### Source data
=-=-=

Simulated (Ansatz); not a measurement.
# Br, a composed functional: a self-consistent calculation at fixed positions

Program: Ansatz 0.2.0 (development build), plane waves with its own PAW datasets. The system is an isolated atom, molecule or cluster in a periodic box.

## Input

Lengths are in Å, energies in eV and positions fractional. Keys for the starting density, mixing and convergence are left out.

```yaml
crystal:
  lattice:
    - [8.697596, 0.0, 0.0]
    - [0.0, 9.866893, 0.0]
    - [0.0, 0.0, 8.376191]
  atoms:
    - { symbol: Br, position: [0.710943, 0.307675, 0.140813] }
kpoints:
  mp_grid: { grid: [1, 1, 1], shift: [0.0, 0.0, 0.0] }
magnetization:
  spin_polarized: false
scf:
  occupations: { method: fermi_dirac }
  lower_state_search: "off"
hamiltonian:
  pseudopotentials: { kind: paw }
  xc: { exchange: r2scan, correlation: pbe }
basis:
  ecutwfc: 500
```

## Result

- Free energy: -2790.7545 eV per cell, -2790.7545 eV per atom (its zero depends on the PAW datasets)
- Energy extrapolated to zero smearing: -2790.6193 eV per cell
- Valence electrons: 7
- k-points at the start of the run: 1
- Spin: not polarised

=-=-=

### Work request
Return the listing above in full, character for character.

### Solution
Simulated (Ansatz); not a measurement.
# Br, a composed functional: a self-consistent calculation at fixed positions

Program: Ansatz 0.2.0 (development build), plane waves with its own PAW datasets. The system is an isolated atom, molecule or cluster in a periodic box.

## Input

Lengths are in Å, energies in eV and positions fractional. Keys for the starting density, mixing and convergence are left out.

```yaml
crystal:
  lattice:
    - [8.697596, 0.0, 0.0]
    - [0.0, 9.866893, 0.0]
    - [0.0, 0.0, 8.376191]
  atoms:
    - { symbol: Br, position: [0.710943, 0.307675, 0.140813] }
kpoints:
  mp_grid: { grid: [1, 1, 1], shift: [0.0, 0.0, 0.0] }
magnetization:
  spin_polarized: false
scf:
  occupations: { method: fermi_dirac }
  lower_state_search: "off"
hamiltonian:
  pseudopotentials: { kind: paw }
  xc: { exchange: r2scan, correlation: pbe }
basis:
  ecutwfc: 500
```

## Result

- Free energy: -2790.7545 eV per cell, -2790.7545 eV per atom (its zero depends on the PAW datasets)
- Energy extrapolated to zero smearing: -2790.6193 eV per cell
- Valence electrons: 7
- k-points at the start of the run: 1
- Spin: not polarised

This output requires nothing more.